• _Task item_
Would you please copy the part of the material below that opens with the line containing "spin multiplicity 1." and closes with the line containing "does it need?"? Copy it exactly, and only it.

• _Supplied entries_
::::

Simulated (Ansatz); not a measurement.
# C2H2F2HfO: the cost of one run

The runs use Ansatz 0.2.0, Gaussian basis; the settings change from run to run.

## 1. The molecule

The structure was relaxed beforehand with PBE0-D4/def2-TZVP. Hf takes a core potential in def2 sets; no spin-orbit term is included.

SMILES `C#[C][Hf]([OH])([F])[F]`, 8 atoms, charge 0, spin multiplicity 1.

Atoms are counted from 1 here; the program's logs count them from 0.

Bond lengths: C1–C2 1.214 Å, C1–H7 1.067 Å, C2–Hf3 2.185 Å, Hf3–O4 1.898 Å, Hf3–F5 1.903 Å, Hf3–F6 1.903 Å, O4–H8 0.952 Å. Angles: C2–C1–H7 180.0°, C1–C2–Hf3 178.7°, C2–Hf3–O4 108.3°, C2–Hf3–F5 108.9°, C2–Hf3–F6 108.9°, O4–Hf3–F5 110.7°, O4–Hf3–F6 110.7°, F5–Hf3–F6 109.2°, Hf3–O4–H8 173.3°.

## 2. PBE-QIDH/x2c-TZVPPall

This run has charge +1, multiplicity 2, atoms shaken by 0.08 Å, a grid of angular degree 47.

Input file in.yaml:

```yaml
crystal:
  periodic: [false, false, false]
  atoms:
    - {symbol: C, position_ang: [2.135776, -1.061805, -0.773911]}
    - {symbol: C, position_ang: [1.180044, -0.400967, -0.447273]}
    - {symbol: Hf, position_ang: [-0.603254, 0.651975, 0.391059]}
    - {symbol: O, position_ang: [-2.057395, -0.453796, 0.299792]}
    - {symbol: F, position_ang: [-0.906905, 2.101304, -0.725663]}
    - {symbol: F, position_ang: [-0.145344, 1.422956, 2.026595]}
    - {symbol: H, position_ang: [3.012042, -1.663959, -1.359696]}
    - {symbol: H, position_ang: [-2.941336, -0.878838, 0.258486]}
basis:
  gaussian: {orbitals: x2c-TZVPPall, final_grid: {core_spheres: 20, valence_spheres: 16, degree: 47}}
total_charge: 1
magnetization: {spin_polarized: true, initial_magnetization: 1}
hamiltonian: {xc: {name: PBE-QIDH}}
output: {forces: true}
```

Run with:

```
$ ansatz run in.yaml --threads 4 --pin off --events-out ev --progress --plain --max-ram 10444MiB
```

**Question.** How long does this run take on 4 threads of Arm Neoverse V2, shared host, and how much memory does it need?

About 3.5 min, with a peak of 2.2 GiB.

::::

• _Exercise response_
SMILES `C#[C][Hf]([OH])([F])[F]`, 8 atoms, charge 0, spin multiplicity 1.

Atoms are counted from 1 here; the program's logs count them from 0.

Bond lengths: C1–C2 1.214 Å, C1–H7 1.067 Å, C2–Hf3 2.185 Å, Hf3–O4 1.898 Å, Hf3–F5 1.903 Å, Hf3–F6 1.903 Å, O4–H8 0.952 Å. Angles: C2–C1–H7 180.0°, C1–C2–Hf3 178.7°, C2–Hf3–O4 108.3°, C2–Hf3–F5 108.9°, C2–Hf3–F6 108.9°, O4–Hf3–F5 110.7°, O4–Hf3–F6 110.7°, F5–Hf3–F6 109.2°, Hf3–O4–H8 173.3°.

## 2. PBE-QIDH/x2c-TZVPPall

This run has charge +1, multiplicity 2, atoms shaken by 0.08 Å, a grid of angular degree 47.

Input file in.yaml:

```yaml
crystal:
  periodic: [false, false, false]
  atoms:
    - {symbol: C, position_ang: [2.135776, -1.061805, -0.773911]}
    - {symbol: C, position_ang: [1.180044, -0.400967, -0.447273]}
    - {symbol: Hf, position_ang: [-0.603254, 0.651975, 0.391059]}
    - {symbol: O, position_ang: [-2.057395, -0.453796, 0.299792]}
    - {symbol: F, position_ang: [-0.906905, 2.101304, -0.725663]}
    - {symbol: F, position_ang: [-0.145344, 1.422956, 2.026595]}
    - {symbol: H, position_ang: [3.012042, -1.663959, -1.359696]}
    - {symbol: H, position_ang: [-2.941336, -0.878838, 0.258486]}
basis:
  gaussian: {orbitals: x2c-TZVPPall, final_grid: {core_spheres: 20, valence_spheres: 16, degree: 47}}
total_charge: 1
magnetization: {spin_polarized: true, initial_magnetization: 1}
hamiltonian: {xc: {name: PBE-QIDH}}
output: {forces: true}
```

Run with:

```
$ ansatz run in.yaml --threads 4 --pin off --events-out ev --progress --plain --max-ram 10444MiB
```

**Question.** How long does this run take on 4 threads of Arm Neoverse V2, shared host, and how much memory does it need?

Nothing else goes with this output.